## Action item
Your answer should be only the lines below from the one with "Atoms are numbered" to the one with "## (2) LAPW, all electrons", repeated exactly, ends included.

## Supplied information
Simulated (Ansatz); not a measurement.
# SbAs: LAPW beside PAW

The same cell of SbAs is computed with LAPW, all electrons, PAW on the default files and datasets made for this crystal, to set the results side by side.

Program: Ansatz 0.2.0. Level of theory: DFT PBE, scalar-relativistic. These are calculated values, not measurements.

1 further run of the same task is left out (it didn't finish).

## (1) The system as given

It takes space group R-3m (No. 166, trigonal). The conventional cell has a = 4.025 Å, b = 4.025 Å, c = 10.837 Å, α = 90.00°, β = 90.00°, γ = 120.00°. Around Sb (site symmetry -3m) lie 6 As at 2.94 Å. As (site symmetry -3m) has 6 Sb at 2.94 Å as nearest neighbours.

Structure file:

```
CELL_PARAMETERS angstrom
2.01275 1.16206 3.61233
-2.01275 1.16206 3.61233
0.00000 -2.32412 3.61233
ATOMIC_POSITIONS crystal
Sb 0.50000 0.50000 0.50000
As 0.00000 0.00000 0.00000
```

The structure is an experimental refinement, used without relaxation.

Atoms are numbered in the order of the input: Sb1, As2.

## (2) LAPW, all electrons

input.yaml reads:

## Response
Atoms are numbered in the order of the input: Sb1, As2.

## (2) LAPW, all electrons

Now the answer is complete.